GIVEN DATA
------------

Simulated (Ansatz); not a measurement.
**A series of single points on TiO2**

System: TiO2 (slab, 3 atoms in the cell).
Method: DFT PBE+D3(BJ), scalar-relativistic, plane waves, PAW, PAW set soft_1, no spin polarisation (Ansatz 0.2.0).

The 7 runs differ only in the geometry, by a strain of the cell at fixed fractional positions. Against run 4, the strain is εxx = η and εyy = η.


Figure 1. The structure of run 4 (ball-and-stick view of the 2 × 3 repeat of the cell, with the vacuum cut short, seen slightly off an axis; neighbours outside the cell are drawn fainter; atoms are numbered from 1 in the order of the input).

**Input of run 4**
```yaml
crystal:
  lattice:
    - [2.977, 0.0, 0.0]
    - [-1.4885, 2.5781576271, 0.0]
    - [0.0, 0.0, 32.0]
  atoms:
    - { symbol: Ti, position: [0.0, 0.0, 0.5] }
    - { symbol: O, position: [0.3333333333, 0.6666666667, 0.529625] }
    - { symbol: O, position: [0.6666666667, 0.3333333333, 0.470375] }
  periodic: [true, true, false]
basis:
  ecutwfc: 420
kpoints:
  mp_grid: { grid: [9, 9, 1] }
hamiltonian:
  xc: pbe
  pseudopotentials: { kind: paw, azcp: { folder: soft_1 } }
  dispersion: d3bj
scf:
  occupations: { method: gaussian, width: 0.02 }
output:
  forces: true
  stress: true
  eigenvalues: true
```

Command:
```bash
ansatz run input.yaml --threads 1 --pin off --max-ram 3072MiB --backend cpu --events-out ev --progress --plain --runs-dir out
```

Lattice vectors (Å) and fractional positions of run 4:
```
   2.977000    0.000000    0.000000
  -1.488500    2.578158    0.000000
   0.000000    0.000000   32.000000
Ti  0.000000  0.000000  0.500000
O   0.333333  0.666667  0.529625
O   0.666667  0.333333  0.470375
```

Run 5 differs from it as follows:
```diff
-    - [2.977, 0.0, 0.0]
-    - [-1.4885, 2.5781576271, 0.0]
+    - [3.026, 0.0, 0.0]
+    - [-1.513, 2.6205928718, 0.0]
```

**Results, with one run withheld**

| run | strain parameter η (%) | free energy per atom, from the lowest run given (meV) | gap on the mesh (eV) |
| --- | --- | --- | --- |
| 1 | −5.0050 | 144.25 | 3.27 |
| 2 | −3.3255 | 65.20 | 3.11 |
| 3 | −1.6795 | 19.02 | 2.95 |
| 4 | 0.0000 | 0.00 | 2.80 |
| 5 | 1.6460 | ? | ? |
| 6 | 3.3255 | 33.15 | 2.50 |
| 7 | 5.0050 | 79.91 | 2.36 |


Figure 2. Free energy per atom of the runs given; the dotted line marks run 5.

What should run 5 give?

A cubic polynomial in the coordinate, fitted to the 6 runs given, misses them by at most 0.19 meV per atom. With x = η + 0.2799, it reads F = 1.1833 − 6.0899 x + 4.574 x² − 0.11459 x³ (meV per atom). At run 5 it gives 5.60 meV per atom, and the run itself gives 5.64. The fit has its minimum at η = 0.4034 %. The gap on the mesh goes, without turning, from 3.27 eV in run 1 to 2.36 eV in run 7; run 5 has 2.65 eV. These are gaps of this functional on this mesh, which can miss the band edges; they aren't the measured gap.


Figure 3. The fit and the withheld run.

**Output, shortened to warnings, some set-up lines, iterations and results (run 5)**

------------

ASSIGNED TASK
Everything in the material above from the line that has "Figure 2. Free" through the line that has "What should run 5 give?" must be duplicated exactly, with no other lines given.

TASK OUTPUT
Figure 2. Free energy per atom of the runs given; the dotted line marks run 5.

What should run 5 give?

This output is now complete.